◆ ASSIGNMENT:
Copy the data word for word, keeping every line.

◆ MATERIAL PROVIDED:
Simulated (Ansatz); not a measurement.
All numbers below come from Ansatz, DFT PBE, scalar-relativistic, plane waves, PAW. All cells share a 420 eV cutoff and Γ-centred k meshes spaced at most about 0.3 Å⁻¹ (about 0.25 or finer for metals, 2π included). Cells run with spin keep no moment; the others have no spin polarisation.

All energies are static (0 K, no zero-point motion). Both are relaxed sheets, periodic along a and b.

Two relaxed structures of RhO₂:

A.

◆ EXERCISE OUTPUT:
Simulated (Ansatz); not a measurement.
All numbers below come from Ansatz, DFT PBE, scalar-relativistic, plane waves, PAW. All cells share a 420 eV cutoff and Γ-centred k meshes spaced at most about 0.3 Å⁻¹ (about 0.25 or finer for metals, 2π included). Cells run with spin keep no moment; the others have no spin polarisation.

All energies are static (0 K, no zero-point motion). Both are relaxed sheets, periodic along a and b.

Two relaxed structures of RhO₂:

A.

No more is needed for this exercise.